== Segment start ==

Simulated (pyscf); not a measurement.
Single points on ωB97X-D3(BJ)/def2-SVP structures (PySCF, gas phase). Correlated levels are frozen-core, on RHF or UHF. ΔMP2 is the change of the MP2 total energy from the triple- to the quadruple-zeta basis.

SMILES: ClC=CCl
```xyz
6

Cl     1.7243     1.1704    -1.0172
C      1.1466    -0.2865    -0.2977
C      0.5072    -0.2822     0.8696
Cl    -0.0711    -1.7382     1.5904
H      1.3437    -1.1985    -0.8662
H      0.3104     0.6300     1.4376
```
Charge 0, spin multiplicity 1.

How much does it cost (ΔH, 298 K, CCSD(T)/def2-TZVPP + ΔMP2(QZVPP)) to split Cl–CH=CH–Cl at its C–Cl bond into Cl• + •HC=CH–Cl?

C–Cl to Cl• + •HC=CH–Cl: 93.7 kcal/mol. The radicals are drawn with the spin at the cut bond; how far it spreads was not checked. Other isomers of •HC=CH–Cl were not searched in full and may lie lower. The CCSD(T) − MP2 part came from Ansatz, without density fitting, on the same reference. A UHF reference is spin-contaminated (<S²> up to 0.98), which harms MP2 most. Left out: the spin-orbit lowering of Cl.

== Segment end ==

## [Work order]
Precisely reproduce the lines of the entries, beginning at the first and ending at the one containing "How much does". Add nothing.

## [Response area]
Simulated (pyscf); not a measurement.
Single points on ωB97X-D3(BJ)/def2-SVP structures (PySCF, gas phase). Correlated levels are frozen-core, on RHF or UHF. ΔMP2 is the change of the MP2 total energy from the triple- to the quadruple-zeta basis.

SMILES: ClC=CCl
```xyz
6

Cl     1.7243     1.1704    -1.0172
C      1.1466    -0.2865    -0.2977
C      0.5072    -0.2822     0.8696
Cl    -0.0711    -1.7382     1.5904
H      1.3437    -1.1985    -0.8662
H      0.3104     0.6300     1.4376
```
Charge 0, spin multiplicity 1.

How much does it cost (ΔH, 298 K, CCSD(T)/def2-TZVPP + ΔMP2(QZVPP)) to split Cl–CH=CH–Cl at its C–Cl bond into Cl• + •HC=CH–Cl?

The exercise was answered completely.